## [Work order]
For every record below, write out an exact copy.

□ □ □ □ □

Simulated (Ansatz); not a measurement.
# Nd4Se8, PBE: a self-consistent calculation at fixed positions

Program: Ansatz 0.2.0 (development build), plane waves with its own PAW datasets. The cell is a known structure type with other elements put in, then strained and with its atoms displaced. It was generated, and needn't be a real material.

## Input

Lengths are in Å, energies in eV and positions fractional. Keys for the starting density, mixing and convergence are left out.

□ □ □ □ □

## [Exercise response]
Simulated (Ansatz); not a measurement.
# Nd4Se8, PBE: a self-consistent calculation at fixed positions

Program: Ansatz 0.2.0 (development build), plane waves with its own PAW datasets. The cell is a known structure type with other elements put in, then strained and with its atoms displaced. It was generated, and needn't be a real material.

## Input

Lengths are in Å, energies in eV and positions fractional. Keys for the starting density, mixing and convergence are left out.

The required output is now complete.